+++++
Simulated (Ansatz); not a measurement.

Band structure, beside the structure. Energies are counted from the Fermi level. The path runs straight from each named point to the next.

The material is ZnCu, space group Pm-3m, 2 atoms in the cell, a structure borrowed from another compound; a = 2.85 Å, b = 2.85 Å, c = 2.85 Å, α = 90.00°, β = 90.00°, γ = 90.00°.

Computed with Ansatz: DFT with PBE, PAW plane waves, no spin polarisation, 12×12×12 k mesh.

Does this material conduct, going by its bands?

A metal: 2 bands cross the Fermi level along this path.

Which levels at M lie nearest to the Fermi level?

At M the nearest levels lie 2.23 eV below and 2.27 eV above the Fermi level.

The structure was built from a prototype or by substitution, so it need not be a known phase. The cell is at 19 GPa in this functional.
+++++

Activity: In the material above, find the line containing "Band structure, beside" and the line containing "At M the nearest", then write out exactly those two lines and every line between them, and nothing more.

Task answer:
Band structure, beside the structure. Energies are counted from the Fermi level. The path runs straight from each named point to the next.

The material is ZnCu, space group Pm-3m, 2 atoms in the cell, a structure borrowed from another compound; a = 2.85 Å, b = 2.85 Å, c = 2.85 Å, α = 90.00°, β = 90.00°, γ = 90.00°.

Computed with Ansatz: DFT with PBE, PAW plane waves, no spin polarisation, 12×12×12 k mesh.

Does this material conduct, going by its bands?

A metal: 2 bands cross the Fermi level along this path.

Which levels at M lie nearest to the Fermi level?

At M the nearest levels lie 2.23 eV below and 2.27 eV above the Fermi level.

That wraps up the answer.